━━━━

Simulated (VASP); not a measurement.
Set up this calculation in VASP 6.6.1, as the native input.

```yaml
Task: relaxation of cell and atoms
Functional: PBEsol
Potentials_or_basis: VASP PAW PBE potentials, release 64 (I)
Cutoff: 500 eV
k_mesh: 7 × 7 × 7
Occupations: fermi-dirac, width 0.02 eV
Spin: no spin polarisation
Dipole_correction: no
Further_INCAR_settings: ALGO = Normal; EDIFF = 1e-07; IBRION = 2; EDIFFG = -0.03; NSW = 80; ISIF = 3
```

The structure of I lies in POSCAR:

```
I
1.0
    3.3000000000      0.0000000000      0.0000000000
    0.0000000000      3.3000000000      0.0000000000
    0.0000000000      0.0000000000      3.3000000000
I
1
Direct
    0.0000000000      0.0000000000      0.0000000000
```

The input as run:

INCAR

━━━━

• Work item
Would you retype the lines above from the one with "Set up this" down to the one with "The input as", word for word, both ends included and no other lines?

• Task output
Set up this calculation in VASP 6.6.1, as the native input.

```yaml
Task: relaxation of cell and atoms
Functional: PBEsol
Potentials_or_basis: VASP PAW PBE potentials, release 64 (I)
Cutoff: 500 eV
k_mesh: 7 × 7 × 7
Occupations: fermi-dirac, width 0.02 eV
Spin: no spin polarisation
Dipole_correction: no
Further_INCAR_settings: ALGO = Normal; EDIFF = 1e-07; IBRION = 2; EDIFFG = -0.03; NSW = 80; ISIF = 3
```

The structure of I lies in POSCAR:

```
I
1.0
    3.3000000000      0.0000000000      0.0000000000
    0.0000000000      3.3000000000      0.0000000000
    0.0000000000      0.0000000000      3.3000000000
I
1
Direct
    0.0000000000      0.0000000000      0.0000000000
```

The input as run:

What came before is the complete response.